*** Information provided

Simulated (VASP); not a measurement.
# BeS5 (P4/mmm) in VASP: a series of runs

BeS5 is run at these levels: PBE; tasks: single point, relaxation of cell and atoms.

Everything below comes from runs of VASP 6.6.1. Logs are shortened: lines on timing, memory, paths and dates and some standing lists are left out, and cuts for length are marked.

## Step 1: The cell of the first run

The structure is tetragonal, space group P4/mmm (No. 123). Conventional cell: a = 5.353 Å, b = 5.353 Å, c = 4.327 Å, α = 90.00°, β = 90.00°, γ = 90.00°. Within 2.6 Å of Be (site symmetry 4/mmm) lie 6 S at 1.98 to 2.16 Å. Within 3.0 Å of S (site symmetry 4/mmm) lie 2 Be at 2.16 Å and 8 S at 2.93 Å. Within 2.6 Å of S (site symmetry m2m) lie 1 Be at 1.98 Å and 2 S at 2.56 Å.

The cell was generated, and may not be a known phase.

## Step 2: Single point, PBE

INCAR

******

#### Work task:
Everything in the listing above needs to be copied exactly.

#### Written response:
Simulated (VASP); not a measurement.
# BeS5 (P4/mmm) in VASP: a series of runs

BeS5 is run at these levels: PBE; tasks: single point, relaxation of cell and atoms.

Everything below comes from runs of VASP 6.6.1. Logs are shortened: lines on timing, memory, paths and dates and some standing lists are left out, and cuts for length are marked.

## Step 1: The cell of the first run

The structure is tetragonal, space group P4/mmm (No. 123). Conventional cell: a = 5.353 Å, b = 5.353 Å, c = 4.327 Å, α = 90.00°, β = 90.00°, γ = 90.00°. Within 2.6 Å of Be (site symmetry 4/mmm) lie 6 S at 1.98 to 2.16 Å. Within 3.0 Å of S (site symmetry 4/mmm) lie 2 Be at 2.16 Å and 8 S at 2.93 Å. Within 2.6 Å of S (site symmetry m2m) lie 1 Be at 1.98 Å and 2 S at 2.56 Å.

The cell was generated, and may not be a known phase.

## Step 2: Single point, PBE

INCAR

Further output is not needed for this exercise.